Set down the entries below once more, precisely as they stand.

------------------------------------------------------------------------
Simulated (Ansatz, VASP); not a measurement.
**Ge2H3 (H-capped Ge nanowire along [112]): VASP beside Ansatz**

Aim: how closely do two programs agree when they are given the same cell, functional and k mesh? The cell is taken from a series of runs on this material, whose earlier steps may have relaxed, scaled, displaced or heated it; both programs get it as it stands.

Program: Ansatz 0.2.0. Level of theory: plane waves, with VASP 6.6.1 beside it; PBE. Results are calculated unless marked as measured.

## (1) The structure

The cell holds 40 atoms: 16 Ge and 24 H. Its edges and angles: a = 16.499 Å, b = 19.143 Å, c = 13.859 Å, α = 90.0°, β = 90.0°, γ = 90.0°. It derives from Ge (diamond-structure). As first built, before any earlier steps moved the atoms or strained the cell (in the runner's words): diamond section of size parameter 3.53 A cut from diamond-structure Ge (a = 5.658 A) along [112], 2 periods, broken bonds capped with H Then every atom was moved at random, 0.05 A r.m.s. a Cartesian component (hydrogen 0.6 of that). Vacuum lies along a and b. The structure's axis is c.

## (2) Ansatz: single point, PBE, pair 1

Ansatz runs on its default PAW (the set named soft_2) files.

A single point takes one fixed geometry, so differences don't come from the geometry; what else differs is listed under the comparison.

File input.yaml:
------------------------------------------------------------------------

EXERCISE SOLUTION:
Simulated (Ansatz, VASP); not a measurement.
**Ge2H3 (H-capped Ge nanowire along [112]): VASP beside Ansatz**

Aim: how closely do two programs agree when they are given the same cell, functional and k mesh? The cell is taken from a series of runs on this material, whose earlier steps may have relaxed, scaled, displaced or heated it; both programs get it as it stands.

Program: Ansatz 0.2.0. Level of theory: plane waves, with VASP 6.6.1 beside it; PBE. Results are calculated unless marked as measured.

## (1) The structure

The cell holds 40 atoms: 16 Ge and 24 H. Its edges and angles: a = 16.499 Å, b = 19.143 Å, c = 13.859 Å, α = 90.0°, β = 90.0°, γ = 90.0°. It derives from Ge (diamond-structure). As first built, before any earlier steps moved the atoms or strained the cell (in the runner's words): diamond section of size parameter 3.53 A cut from diamond-structure Ge (a = 5.658 A) along [112], 2 periods, broken bonds capped with H Then every atom was moved at random, 0.05 A r.m.s. a Cartesian component (hydrogen 0.6 of that). Vacuum lies along a and b. The structure's axis is c.

## (2) Ansatz: single point, PBE, pair 1

Ansatz runs on its default PAW (the set named soft_2) files.

A single point takes one fixed geometry, so differences don't come from the geometry; what else differs is listed under the comparison.

File input.yaml:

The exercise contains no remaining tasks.